▶ **Dataset extract**
== Segment start ==
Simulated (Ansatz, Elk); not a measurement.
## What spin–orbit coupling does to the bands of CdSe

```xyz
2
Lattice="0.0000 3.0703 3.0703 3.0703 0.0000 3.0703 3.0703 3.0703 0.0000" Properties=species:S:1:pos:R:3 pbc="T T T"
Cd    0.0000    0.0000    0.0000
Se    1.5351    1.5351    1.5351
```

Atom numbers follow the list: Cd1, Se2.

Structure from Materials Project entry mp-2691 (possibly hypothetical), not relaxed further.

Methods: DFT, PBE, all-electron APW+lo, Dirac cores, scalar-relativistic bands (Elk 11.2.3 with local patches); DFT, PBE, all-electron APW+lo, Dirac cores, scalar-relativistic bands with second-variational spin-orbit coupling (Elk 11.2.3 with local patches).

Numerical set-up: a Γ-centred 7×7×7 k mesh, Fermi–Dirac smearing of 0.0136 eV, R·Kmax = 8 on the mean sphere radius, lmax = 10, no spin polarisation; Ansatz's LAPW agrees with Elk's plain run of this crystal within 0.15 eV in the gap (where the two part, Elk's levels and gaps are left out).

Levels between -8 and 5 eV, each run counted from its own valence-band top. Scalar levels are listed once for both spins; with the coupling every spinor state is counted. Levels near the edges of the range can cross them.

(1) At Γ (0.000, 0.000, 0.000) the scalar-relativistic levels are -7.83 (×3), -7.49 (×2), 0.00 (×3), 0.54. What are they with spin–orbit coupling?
== Segment end ==

▶ **Work item**
Would you please return all of the data exactly?

▶ **Answer space**
Simulated (Ansatz, Elk); not a measurement.
## What spin–orbit coupling does to the bands of CdSe

```xyz
2
Lattice="0.0000 3.0703 3.0703 3.0703 0.0000 3.0703 3.0703 3.0703 0.0000" Properties=species:S:1:pos:R:3 pbc="T T T"
Cd    0.0000    0.0000    0.0000
Se    1.5351    1.5351    1.5351
```

Atom numbers follow the list: Cd1, Se2.

Structure from Materials Project entry mp-2691 (possibly hypothetical), not relaxed further.

Methods: DFT, PBE, all-electron APW+lo, Dirac cores, scalar-relativistic bands (Elk 11.2.3 with local patches); DFT, PBE, all-electron APW+lo, Dirac cores, scalar-relativistic bands with second-variational spin-orbit coupling (Elk 11.2.3 with local patches).

Numerical set-up: a Γ-centred 7×7×7 k mesh, Fermi–Dirac smearing of 0.0136 eV, R·Kmax = 8 on the mean sphere radius, lmax = 10, no spin polarisation; Ansatz's LAPW agrees with Elk's plain run of this crystal within 0.15 eV in the gap (where the two part, Elk's levels and gaps are left out).

Levels between -8 and 5 eV, each run counted from its own valence-band top. Scalar levels are listed once for both spins; with the coupling every spinor state is counted. Levels near the edges of the range can cross them.

(1) At Γ (0.000, 0.000, 0.000) the scalar-relativistic levels are -7.83 (×3), -7.49 (×2), 0.00 (×3), 0.54. What are they with spin–orbit coupling?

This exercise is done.